Action item:
In the entries below, find the line with "- The geometry" and print exactly every line from there up to and including the line with "- The whole", with no other lines.

(Information shown begins)

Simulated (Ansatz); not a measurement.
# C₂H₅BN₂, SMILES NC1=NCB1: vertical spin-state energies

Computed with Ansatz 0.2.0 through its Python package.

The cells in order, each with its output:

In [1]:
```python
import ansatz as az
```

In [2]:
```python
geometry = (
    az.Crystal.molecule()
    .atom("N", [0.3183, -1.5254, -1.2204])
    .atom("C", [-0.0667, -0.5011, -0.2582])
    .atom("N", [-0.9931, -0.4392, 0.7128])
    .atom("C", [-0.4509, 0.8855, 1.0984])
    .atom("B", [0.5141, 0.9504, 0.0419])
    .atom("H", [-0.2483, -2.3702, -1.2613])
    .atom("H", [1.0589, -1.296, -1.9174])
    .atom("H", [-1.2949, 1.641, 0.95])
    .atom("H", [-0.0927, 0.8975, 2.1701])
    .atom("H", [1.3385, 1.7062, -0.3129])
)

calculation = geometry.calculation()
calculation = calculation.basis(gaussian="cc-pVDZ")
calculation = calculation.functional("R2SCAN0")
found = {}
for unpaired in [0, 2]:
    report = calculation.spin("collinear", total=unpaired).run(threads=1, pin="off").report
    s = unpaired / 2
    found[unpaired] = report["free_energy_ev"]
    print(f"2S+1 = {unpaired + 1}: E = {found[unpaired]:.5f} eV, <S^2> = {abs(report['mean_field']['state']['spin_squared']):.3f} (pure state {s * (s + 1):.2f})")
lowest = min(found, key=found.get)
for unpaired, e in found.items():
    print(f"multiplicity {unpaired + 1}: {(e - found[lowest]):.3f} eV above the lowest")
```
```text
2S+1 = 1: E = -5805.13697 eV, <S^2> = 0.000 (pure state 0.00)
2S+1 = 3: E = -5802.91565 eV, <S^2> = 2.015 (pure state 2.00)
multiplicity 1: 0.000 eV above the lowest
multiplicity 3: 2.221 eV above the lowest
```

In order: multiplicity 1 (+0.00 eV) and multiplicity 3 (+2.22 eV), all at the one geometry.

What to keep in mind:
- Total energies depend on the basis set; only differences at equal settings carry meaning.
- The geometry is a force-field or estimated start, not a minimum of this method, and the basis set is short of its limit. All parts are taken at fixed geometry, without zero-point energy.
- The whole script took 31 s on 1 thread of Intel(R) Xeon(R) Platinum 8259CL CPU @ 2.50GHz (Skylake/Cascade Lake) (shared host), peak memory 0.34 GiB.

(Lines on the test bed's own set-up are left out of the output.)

(Information shown ends)

Answer area:
- The geometry is a force-field or estimated start, not a minimum of this method, and the basis set is short of its limit. All parts are taken at fixed geometry, without zero-point energy.
- The whole script took 31 s on 1 thread of Intel(R) Xeon(R) Platinum 8259CL CPU @ 2.50GHz (Skylake/Cascade Lake) (shared host), peak memory 0.34 GiB.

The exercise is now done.